::: The data
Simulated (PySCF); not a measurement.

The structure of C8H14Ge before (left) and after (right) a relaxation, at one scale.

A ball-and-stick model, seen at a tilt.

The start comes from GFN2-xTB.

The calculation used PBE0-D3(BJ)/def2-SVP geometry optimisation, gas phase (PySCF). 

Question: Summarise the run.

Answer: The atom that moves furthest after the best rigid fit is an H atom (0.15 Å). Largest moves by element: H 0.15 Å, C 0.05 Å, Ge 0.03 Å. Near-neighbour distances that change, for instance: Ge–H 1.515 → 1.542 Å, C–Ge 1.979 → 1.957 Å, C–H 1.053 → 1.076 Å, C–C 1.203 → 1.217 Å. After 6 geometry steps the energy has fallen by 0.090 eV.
::::::

_Action item_
The answer should be an exact copy of the lines from the first line of the data through the line with "Question: Summarise the run." and should contain nothing else.

_Result_
Simulated (PySCF); not a measurement.

The structure of C8H14Ge before (left) and after (right) a relaxation, at one scale.

A ball-and-stick model, seen at a tilt.

The start comes from GFN2-xTB.

The calculation used PBE0-D3(BJ)/def2-SVP geometry optimisation, gas phase (PySCF). 

Question: Summarise the run.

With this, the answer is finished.